● Data:
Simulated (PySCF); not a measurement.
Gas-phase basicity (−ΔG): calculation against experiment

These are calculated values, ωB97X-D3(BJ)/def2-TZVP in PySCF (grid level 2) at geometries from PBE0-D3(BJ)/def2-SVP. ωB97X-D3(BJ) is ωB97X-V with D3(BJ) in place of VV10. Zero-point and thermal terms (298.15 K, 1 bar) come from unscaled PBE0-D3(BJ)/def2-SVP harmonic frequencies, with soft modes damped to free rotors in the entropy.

● Work task:
Return the data above in full. Keep every line exactly as it is.

● Worked solution:
Simulated (PySCF); not a measurement.
Gas-phase basicity (−ΔG): calculation against experiment

These are calculated values, ωB97X-D3(BJ)/def2-TZVP in PySCF (grid level 2) at geometries from PBE0-D3(BJ)/def2-SVP. ωB97X-D3(BJ) is ωB97X-V with D3(BJ) in place of VV10. Zero-point and thermal terms (298.15 K, 1 bar) come from unscaled PBE0-D3(BJ)/def2-SVP harmonic frequencies, with soft modes damped to free rotors in the entropy.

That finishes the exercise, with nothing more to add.